**TASK ITEM**. Make an exact copy of the lines starting at the top of the listing below and ending at the line that contains "Task: What will", inclusive.

**DATASET ENTRIES**.
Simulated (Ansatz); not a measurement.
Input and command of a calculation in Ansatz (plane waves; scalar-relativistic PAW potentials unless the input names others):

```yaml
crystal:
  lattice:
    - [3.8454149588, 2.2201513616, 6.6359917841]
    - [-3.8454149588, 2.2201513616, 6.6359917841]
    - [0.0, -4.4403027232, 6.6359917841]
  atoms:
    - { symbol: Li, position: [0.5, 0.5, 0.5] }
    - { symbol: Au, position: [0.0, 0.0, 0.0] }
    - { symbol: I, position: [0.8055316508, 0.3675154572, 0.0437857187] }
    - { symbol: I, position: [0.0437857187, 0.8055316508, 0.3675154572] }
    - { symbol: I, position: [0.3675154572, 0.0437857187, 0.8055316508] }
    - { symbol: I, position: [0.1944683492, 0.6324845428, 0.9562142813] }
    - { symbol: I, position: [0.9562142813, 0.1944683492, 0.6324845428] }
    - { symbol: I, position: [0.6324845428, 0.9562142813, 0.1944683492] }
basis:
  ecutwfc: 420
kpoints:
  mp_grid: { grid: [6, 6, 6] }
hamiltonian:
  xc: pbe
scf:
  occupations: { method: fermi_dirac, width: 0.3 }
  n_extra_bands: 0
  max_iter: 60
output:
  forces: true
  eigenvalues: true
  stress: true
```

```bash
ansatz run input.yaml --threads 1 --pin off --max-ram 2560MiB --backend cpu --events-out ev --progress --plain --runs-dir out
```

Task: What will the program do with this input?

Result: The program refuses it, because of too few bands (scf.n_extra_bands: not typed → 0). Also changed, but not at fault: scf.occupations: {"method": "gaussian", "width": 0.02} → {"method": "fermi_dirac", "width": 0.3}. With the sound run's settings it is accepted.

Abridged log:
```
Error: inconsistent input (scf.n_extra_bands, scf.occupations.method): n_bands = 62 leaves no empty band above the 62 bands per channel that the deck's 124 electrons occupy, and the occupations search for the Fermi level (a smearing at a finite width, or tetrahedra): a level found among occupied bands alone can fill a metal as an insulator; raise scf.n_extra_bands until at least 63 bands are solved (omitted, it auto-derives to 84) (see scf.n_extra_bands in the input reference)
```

**RESULT**.
Simulated (Ansatz); not a measurement.
Input and command of a calculation in Ansatz (plane waves; scalar-relativistic PAW potentials unless the input names others):

```yaml
crystal:
  lattice:
    - [3.8454149588, 2.2201513616, 6.6359917841]
    - [-3.8454149588, 2.2201513616, 6.6359917841]
    - [0.0, -4.4403027232, 6.6359917841]
  atoms:
    - { symbol: Li, position: [0.5, 0.5, 0.5] }
    - { symbol: Au, position: [0.0, 0.0, 0.0] }
    - { symbol: I, position: [0.8055316508, 0.3675154572, 0.0437857187] }
    - { symbol: I, position: [0.0437857187, 0.8055316508, 0.3675154572] }
    - { symbol: I, position: [0.3675154572, 0.0437857187, 0.8055316508] }
    - { symbol: I, position: [0.1944683492, 0.6324845428, 0.9562142813] }
    - { symbol: I, position: [0.9562142813, 0.1944683492, 0.6324845428] }
    - { symbol: I, position: [0.6324845428, 0.9562142813, 0.1944683492] }
basis:
  ecutwfc: 420
kpoints:
  mp_grid: { grid: [6, 6, 6] }
hamiltonian:
  xc: pbe
scf:
  occupations: { method: fermi_dirac, width: 0.3 }
  n_extra_bands: 0
  max_iter: 60
output:
  forces: true
  eigenvalues: true
  stress: true
```

```bash
ansatz run input.yaml --threads 1 --pin off --max-ram 2560MiB --backend cpu --events-out ev --progress --plain --runs-dir out
```

Task: What will the program do with this input?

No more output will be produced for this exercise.